• Input data:
##############################

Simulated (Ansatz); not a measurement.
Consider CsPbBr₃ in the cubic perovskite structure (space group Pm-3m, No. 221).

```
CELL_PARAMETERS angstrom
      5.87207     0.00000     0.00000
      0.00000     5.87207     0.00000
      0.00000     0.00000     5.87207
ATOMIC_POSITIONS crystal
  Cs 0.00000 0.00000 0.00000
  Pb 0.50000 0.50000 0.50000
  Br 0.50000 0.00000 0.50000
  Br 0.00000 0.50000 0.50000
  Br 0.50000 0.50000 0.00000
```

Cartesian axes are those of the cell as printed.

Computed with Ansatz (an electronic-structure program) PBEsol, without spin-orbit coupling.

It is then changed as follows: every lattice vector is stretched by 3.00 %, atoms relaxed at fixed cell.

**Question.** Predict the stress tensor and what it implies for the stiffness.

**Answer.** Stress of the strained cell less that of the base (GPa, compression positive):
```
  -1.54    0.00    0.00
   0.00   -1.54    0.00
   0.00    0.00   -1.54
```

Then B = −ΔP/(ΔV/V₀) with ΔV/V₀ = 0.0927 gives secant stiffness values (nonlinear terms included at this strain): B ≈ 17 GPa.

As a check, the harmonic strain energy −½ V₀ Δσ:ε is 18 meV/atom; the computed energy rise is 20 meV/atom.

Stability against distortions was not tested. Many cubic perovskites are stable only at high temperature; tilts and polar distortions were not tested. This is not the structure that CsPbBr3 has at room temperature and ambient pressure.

##############################

• Work order:
The lines from the first of the entries through the line holding "It is then changed" are to be restated word for word, and no others.

• Exercise result:
Simulated (Ansatz); not a measurement.
Consider CsPbBr₃ in the cubic perovskite structure (space group Pm-3m, No. 221).

```
CELL_PARAMETERS angstrom
      5.87207     0.00000     0.00000
      0.00000     5.87207     0.00000
      0.00000     0.00000     5.87207
ATOMIC_POSITIONS crystal
  Cs 0.00000 0.00000 0.00000
  Pb 0.50000 0.50000 0.50000
  Br 0.50000 0.00000 0.50000
  Br 0.00000 0.50000 0.50000
  Br 0.50000 0.50000 0.00000
```

Cartesian axes are those of the cell as printed.

Computed with Ansatz (an electronic-structure program) PBEsol, without spin-orbit coupling.

It is then changed as follows: every lattice vector is stretched by 3.00 %, atoms relaxed at fixed cell.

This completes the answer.